**Required action**.
How does the data below read from its first line through the line containing "### 1 The starting structure"? Print those lines exactly.

**Material shown**.
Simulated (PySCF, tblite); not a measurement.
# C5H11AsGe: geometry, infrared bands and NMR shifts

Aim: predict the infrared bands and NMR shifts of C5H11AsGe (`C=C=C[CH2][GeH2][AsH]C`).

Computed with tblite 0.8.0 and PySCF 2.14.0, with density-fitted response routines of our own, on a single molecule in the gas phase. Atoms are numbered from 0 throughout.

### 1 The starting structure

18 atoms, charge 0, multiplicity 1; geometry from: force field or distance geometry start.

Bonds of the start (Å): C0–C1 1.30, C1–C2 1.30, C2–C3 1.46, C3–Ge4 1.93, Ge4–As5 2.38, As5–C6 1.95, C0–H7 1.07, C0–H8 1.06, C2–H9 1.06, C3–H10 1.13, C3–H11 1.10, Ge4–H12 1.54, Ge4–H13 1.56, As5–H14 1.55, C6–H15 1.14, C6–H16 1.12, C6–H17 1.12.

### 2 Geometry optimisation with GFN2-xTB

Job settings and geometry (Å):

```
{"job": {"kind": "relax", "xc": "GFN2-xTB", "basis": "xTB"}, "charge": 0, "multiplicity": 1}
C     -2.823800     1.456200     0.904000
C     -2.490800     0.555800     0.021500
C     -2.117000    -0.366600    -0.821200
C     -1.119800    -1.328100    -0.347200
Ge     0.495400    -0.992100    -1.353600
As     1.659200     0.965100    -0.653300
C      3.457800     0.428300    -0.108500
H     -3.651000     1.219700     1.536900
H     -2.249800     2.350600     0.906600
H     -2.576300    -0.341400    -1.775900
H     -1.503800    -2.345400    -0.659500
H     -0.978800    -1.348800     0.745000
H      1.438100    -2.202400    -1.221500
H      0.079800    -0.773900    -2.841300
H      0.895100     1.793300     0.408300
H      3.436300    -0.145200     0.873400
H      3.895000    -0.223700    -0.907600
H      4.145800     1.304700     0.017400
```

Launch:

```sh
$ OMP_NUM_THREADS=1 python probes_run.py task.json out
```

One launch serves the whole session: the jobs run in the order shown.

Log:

**Your solution**.
Simulated (PySCF, tblite); not a measurement.
# C5H11AsGe: geometry, infrared bands and NMR shifts

Aim: predict the infrared bands and NMR shifts of C5H11AsGe (`C=C=C[CH2][GeH2][AsH]C`).

Computed with tblite 0.8.0 and PySCF 2.14.0, with density-fitted response routines of our own, on a single molecule in the gas phase. Atoms are numbered from 0 throughout.

### 1 The starting structure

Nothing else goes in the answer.